• [Supplied entries]:
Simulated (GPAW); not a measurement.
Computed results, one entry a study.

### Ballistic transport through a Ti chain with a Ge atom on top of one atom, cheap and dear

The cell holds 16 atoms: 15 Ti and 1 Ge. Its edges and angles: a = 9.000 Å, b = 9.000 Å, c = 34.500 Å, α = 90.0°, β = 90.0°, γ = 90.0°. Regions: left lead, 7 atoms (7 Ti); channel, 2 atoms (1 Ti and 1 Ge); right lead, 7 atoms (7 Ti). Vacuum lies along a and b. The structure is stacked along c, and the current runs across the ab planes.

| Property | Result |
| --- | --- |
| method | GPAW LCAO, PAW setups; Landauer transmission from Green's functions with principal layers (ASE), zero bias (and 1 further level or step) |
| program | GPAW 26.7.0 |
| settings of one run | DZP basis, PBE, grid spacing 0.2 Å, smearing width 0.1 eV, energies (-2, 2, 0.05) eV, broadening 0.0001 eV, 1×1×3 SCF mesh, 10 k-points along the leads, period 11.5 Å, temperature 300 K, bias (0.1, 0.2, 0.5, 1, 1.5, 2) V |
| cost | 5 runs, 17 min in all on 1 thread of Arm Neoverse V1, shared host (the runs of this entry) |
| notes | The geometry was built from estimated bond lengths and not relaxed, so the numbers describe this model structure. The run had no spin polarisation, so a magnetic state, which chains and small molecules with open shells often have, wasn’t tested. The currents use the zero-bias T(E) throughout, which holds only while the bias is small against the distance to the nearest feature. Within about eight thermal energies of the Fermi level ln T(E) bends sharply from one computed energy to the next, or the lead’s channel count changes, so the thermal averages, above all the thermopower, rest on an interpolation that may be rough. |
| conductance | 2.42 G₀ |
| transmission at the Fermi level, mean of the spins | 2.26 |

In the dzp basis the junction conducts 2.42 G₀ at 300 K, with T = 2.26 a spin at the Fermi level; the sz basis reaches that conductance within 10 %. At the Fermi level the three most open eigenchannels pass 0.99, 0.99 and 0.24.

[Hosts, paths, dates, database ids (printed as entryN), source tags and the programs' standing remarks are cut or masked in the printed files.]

• [Required action]: Transcribe, word for word, the data above from its first line through the line with "this entry) |", and include nothing else.

• [Response]:
Simulated (GPAW); not a measurement.
Computed results, one entry a study.

### Ballistic transport through a Ti chain with a Ge atom on top of one atom, cheap and dear

The cell holds 16 atoms: 15 Ti and 1 Ge. Its edges and angles: a = 9.000 Å, b = 9.000 Å, c = 34.500 Å, α = 90.0°, β = 90.0°, γ = 90.0°. Regions: left lead, 7 atoms (7 Ti); channel, 2 atoms (1 Ti and 1 Ge); right lead, 7 atoms (7 Ti). Vacuum lies along a and b. The structure is stacked along c, and the current runs across the ab planes.

| Property | Result |
| --- | --- |
| method | GPAW LCAO, PAW setups; Landauer transmission from Green's functions with principal layers (ASE), zero bias (and 1 further level or step) |
| program | GPAW 26.7.0 |
| settings of one run | DZP basis, PBE, grid spacing 0.2 Å, smearing width 0.1 eV, energies (-2, 2, 0.05) eV, broadening 0.0001 eV, 1×1×3 SCF mesh, 10 k-points along the leads, period 11.5 Å, temperature 300 K, bias (0.1, 0.2, 0.5, 1, 1.5, 2) V |
| cost | 5 runs, 17 min in all on 1 thread of Arm Neoverse V1, shared host (the runs of this entry) |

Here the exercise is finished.